(Beginning of INFORMATION SHOWN)
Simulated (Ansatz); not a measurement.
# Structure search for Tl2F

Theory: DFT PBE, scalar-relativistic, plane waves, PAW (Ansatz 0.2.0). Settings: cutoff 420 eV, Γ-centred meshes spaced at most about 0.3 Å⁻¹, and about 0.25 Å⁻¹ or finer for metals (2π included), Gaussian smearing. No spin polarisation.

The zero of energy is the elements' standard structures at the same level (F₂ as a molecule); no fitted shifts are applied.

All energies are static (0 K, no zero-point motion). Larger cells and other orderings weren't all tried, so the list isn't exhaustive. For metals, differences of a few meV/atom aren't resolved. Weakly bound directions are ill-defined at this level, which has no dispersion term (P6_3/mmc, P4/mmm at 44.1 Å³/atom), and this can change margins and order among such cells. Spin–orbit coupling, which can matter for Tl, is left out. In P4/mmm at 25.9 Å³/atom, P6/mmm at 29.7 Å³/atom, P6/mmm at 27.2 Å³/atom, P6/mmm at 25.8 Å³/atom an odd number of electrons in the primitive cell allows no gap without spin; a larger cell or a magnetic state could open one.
(End of INFORMATION SHOWN)

● TASK ITEM
What is needed is a word-for-word copy of the records above, from the first line through the line that contains "The zero of".

● WORKED SOLUTION
Simulated (Ansatz); not a measurement.
# Structure search for Tl2F

Theory: DFT PBE, scalar-relativistic, plane waves, PAW (Ansatz 0.2.0). Settings: cutoff 420 eV, Γ-centred meshes spaced at most about 0.3 Å⁻¹, and about 0.25 Å⁻¹ or finer for metals (2π included), Gaussian smearing. No spin polarisation.

The zero of energy is the elements' standard structures at the same level (F₂ as a molecule); no fitted shifts are applied.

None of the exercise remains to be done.